□ □ □ □

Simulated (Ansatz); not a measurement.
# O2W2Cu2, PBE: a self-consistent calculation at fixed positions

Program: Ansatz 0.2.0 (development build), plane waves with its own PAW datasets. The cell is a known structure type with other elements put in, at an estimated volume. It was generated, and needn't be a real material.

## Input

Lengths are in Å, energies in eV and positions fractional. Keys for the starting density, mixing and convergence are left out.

□ □ □ □

- [Brief]: All of the material above should be printed again exactly as it is.

- [Problem solution]:
Simulated (Ansatz); not a measurement.
# O2W2Cu2, PBE: a self-consistent calculation at fixed positions

Program: Ansatz 0.2.0 (development build), plane waves with its own PAW datasets. The cell is a known structure type with other elements put in, at an estimated volume. It was generated, and needn't be a real material.

## Input

Lengths are in Å, energies in eV and positions fractional. Keys for the starting density, mixing and convergence are left out.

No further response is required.